=== Recorded data ===

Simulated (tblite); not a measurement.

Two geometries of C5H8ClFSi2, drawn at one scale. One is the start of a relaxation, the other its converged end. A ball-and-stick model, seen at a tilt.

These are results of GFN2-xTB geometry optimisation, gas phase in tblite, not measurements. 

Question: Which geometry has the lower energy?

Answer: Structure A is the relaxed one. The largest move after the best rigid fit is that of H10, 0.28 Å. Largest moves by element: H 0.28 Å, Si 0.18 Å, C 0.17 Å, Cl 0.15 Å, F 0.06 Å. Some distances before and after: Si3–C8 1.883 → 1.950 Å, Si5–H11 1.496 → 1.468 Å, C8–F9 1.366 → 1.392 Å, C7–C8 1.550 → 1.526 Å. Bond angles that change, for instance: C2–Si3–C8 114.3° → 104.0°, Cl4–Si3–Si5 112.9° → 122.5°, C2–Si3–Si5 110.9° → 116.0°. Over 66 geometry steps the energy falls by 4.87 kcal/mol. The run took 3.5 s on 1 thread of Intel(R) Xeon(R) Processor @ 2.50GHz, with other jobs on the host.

===

## Work request
Once you find the line with "These are results" in the entries above, output it and each line after it up to and including the line with "Question: Which geometry", and nothing else.

## Your response
These are results of GFN2-xTB geometry optimisation, gas phase in tblite, not measurements. 

Question: Which geometry has the lower energy?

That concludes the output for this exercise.